**Task item:** Each entry has to be printed again exactly.

Data listing below:

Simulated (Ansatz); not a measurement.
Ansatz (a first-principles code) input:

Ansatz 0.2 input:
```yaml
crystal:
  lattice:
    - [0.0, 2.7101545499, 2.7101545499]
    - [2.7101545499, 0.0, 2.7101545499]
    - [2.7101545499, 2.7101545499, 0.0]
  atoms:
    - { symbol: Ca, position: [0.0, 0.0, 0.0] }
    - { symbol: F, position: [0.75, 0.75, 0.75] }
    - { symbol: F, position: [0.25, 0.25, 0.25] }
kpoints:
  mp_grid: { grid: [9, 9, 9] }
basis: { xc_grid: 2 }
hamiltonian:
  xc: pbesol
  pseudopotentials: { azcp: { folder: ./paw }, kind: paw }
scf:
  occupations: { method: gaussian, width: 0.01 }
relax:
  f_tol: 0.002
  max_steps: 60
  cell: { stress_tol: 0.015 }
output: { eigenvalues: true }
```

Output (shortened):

End of Data listing.

**Task response:**
Simulated (Ansatz); not a measurement.
Ansatz (a first-principles code) input:

Ansatz 0.2 input:
```yaml
crystal:
  lattice:
    - [0.0, 2.7101545499, 2.7101545499]
    - [2.7101545499, 0.0, 2.7101545499]
    - [2.7101545499, 2.7101545499, 0.0]
  atoms:
    - { symbol: Ca, position: [0.0, 0.0, 0.0] }
    - { symbol: F, position: [0.75, 0.75, 0.75] }
    - { symbol: F, position: [0.25, 0.25, 0.25] }
kpoints:
  mp_grid: { grid: [9, 9, 9] }
basis: { xc_grid: 2 }
hamiltonian:
  xc: pbesol
  pseudopotentials: { azcp: { folder: ./paw }, kind: paw }
scf:
  occupations: { method: gaussian, width: 0.01 }
relax:
  f_tol: 0.002
  max_steps: 60
  cell: { stress_tol: 0.015 }
output: { eigenvalues: true }
```

Output (shortened):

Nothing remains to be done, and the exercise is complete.